## WORK ORDER
Every record needs to be set down again without a single difference.

## SOURCE DATA
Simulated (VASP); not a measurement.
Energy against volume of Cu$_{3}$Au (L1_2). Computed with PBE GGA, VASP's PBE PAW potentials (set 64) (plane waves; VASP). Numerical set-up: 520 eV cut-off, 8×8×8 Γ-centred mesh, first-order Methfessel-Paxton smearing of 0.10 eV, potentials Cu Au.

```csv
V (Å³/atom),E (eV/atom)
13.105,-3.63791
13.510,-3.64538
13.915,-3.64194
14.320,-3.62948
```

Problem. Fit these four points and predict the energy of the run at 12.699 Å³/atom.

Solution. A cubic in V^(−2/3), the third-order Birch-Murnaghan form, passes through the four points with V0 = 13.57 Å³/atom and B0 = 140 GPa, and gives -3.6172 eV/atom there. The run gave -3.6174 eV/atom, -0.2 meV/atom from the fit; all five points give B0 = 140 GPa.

## EXERCISE SOLUTION
Simulated (VASP); not a measurement.
Energy against volume of Cu$_{3}$Au (L1_2). Computed with PBE GGA, VASP's PBE PAW potentials (set 64) (plane waves; VASP). Numerical set-up: 520 eV cut-off, 8×8×8 Γ-centred mesh, first-order Methfessel-Paxton smearing of 0.10 eV, potentials Cu Au.

```csv
V (Å³/atom),E (eV/atom)
13.105,-3.63791
13.510,-3.64538
13.915,-3.64194
14.320,-3.62948
```

Problem. Fit these four points and predict the energy of the run at 12.699 Å³/atom.

Solution. A cubic in V^(−2/3), the third-order Birch-Murnaghan form, passes through the four points with V0 = 13.57 Å³/atom and B0 = 140 GPa, and gives -3.6172 eV/atom there. The run gave -3.6174 eV/atom, -0.2 meV/atom from the fit; all five points give B0 = 140 GPa.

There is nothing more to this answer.